◆ LISTED RECORDS
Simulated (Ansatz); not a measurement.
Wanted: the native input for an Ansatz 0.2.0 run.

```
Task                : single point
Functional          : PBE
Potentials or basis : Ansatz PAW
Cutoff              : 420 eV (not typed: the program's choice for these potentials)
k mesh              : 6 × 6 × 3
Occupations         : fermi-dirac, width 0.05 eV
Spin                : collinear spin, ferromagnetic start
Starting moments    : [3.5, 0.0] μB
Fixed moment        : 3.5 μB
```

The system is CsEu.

◆ WORK INSTRUCTION
Your answer should be the whole listing above, repeated exactly as it appears.

◆ ANSWER BOX
Simulated (Ansatz); not a measurement.
Wanted: the native input for an Ansatz 0.2.0 run.

```
Task                : single point
Functional          : PBE
Potentials or basis : Ansatz PAW
Cutoff              : 420 eV (not typed: the program's choice for these potentials)
k mesh              : 6 × 6 × 3
Occupations         : fermi-dirac, width 0.05 eV
Spin                : collinear spin, ferromagnetic start
Starting moments    : [3.5, 0.0] μB
Fixed moment        : 3.5 μB
```

The system is CsEu.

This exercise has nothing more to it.